WORK INSTRUCTION
From the first line to the last, reproduce the material exactly.

BEGIN GIVEN INFORMATION

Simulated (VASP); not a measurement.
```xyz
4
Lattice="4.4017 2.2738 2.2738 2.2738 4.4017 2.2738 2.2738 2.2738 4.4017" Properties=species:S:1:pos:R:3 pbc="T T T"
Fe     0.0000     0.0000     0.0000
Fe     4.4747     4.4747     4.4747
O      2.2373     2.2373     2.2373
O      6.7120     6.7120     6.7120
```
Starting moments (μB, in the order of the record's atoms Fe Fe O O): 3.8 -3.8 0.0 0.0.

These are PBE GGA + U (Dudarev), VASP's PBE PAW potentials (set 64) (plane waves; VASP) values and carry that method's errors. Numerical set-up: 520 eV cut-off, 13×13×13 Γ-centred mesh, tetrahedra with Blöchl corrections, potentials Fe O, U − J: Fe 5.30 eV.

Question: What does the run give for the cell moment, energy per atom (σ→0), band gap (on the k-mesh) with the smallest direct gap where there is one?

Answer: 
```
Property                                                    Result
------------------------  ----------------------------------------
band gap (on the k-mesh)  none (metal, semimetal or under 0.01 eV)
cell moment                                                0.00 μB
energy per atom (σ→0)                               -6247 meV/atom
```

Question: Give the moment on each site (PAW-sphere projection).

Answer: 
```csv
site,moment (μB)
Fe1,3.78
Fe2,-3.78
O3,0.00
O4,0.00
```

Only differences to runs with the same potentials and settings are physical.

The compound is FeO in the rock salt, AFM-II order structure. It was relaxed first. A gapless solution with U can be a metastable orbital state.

END GIVEN INFORMATION

EXPECTED ANSWER
Simulated (VASP); not a measurement.
```xyz
4
Lattice="4.4017 2.2738 2.2738 2.2738 4.4017 2.2738 2.2738 2.2738 4.4017" Properties=species:S:1:pos:R:3 pbc="T T T"
Fe     0.0000     0.0000     0.0000
Fe     4.4747     4.4747     4.4747
O      2.2373     2.2373     2.2373
O      6.7120     6.7120     6.7120
```
Starting moments (μB, in the order of the record's atoms Fe Fe O O): 3.8 -3.8 0.0 0.0.

These are PBE GGA + U (Dudarev), VASP's PBE PAW potentials (set 64) (plane waves; VASP) values and carry that method's errors. Numerical set-up: 520 eV cut-off, 13×13×13 Γ-centred mesh, tetrahedra with Blöchl corrections, potentials Fe O, U − J: Fe 5.30 eV.

Question: What does the run give for the cell moment, energy per atom (σ→0), band gap (on the k-mesh) with the smallest direct gap where there is one?

Answer: 
```
Property                                                    Result
------------------------  ----------------------------------------
band gap (on the k-mesh)  none (metal, semimetal or under 0.01 eV)
cell moment                                                0.00 μB
energy per atom (σ→0)                               -6247 meV/atom
```

Question: Give the moment on each site (PAW-sphere projection).

Answer: 
```csv
site,moment (μB)
Fe1,3.78
Fe2,-3.78
O3,0.00
O4,0.00
```

Only differences to runs with the same potentials and settings are physical.

The compound is FeO in the rock salt, AFM-II order structure. It was relaxed first. A gapless solution with U can be a metastable orbital state.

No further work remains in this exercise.